*BRIEF:* Take the records below and print them verbatim up to and including the line that carries "The axes x, y".

*DATA PROVIDED:*
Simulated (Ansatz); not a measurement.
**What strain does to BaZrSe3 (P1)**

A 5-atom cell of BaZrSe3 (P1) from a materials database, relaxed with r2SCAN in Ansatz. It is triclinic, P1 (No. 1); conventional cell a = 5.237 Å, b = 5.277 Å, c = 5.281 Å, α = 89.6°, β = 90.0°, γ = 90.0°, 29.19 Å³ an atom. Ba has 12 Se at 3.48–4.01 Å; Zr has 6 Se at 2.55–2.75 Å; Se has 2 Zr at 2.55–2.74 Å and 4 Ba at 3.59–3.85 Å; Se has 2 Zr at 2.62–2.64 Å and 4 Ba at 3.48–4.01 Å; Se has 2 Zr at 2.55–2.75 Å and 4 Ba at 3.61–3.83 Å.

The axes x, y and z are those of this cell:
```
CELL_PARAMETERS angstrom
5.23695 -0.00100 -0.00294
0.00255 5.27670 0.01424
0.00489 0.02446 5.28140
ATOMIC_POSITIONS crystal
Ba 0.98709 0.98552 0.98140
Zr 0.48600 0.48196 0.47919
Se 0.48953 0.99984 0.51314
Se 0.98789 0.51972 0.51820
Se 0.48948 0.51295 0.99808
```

*EXERCISE RESULT:*
Simulated (Ansatz); not a measurement.
**What strain does to BaZrSe3 (P1)**

A 5-atom cell of BaZrSe3 (P1) from a materials database, relaxed with r2SCAN in Ansatz. It is triclinic, P1 (No. 1); conventional cell a = 5.237 Å, b = 5.277 Å, c = 5.281 Å, α = 89.6°, β = 90.0°, γ = 90.0°, 29.19 Å³ an atom. Ba has 12 Se at 3.48–4.01 Å; Zr has 6 Se at 2.55–2.75 Å; Se has 2 Zr at 2.55–2.74 Å and 4 Ba at 3.59–3.85 Å; Se has 2 Zr at 2.62–2.64 Å and 4 Ba at 3.48–4.01 Å; Se has 2 Zr at 2.55–2.75 Å and 4 Ba at 3.61–3.83 Å.

The axes x, y and z are those of this cell:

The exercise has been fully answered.